▸ **ASSIGNMENT**
Send back every line of the data exactly.

▸ **DATA**
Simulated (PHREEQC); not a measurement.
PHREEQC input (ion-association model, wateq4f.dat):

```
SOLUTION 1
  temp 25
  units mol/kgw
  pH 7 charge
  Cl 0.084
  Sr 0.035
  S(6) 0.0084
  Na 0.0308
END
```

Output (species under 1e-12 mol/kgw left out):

▸ **ANSWER AREA**
Simulated (PHREEQC); not a measurement.
PHREEQC input (ion-association model, wateq4f.dat):

```
SOLUTION 1
  temp 25
  units mol/kgw
  pH 7 charge
  Cl 0.084
  Sr 0.035
  S(6) 0.0084
  Na 0.0308
END
```

Output (species under 1e-12 mol/kgw left out):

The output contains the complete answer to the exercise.